_Data records_.
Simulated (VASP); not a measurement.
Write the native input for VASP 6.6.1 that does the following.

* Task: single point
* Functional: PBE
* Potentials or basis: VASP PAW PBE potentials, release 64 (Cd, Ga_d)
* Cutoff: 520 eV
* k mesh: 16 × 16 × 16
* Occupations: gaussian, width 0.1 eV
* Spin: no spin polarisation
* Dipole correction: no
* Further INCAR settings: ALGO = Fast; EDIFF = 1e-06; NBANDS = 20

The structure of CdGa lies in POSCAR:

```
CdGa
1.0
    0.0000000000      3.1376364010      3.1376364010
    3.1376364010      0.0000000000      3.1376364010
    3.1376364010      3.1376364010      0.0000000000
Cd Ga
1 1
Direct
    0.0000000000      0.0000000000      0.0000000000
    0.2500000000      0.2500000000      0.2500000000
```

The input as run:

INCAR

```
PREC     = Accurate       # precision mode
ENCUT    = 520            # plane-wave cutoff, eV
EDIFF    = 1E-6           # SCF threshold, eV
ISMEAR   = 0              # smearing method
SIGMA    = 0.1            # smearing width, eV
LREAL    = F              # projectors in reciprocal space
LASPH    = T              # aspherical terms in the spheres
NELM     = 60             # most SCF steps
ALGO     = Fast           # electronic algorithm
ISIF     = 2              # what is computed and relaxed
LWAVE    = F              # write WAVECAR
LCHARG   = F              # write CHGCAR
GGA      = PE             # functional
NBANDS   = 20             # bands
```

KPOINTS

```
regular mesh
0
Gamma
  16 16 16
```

_Assignment_.
Copy the lines from the start of the data verbatim, stopping after the line containing "NBANDS = 20".

_Expected answer_.
Simulated (VASP); not a measurement.
Write the native input for VASP 6.6.1 that does the following.

* Task: single point
* Functional: PBE
* Potentials or basis: VASP PAW PBE potentials, release 64 (Cd, Ga_d)
* Cutoff: 520 eV
* k mesh: 16 × 16 × 16
* Occupations: gaussian, width 0.1 eV
* Spin: no spin polarisation
* Dipole correction: no
* Further INCAR settings: ALGO = Fast; EDIFF = 1e-06; NBANDS = 20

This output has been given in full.